______________________________
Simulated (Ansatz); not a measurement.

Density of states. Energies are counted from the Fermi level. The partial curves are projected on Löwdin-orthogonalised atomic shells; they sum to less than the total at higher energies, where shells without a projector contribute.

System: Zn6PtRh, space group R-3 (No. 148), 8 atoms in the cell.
______________________________

• REQUIRED ACTION
Please output the records once more, exactly as they were written.

• TASK RESULT
Simulated (Ansatz); not a measurement.

Density of states. Energies are counted from the Fermi level. The partial curves are projected on Löwdin-orthogonalised atomic shells; they sum to less than the total at higher energies, where shells without a projector contribute.

System: Zn6PtRh, space group R-3 (No. 148), 8 atoms in the cell.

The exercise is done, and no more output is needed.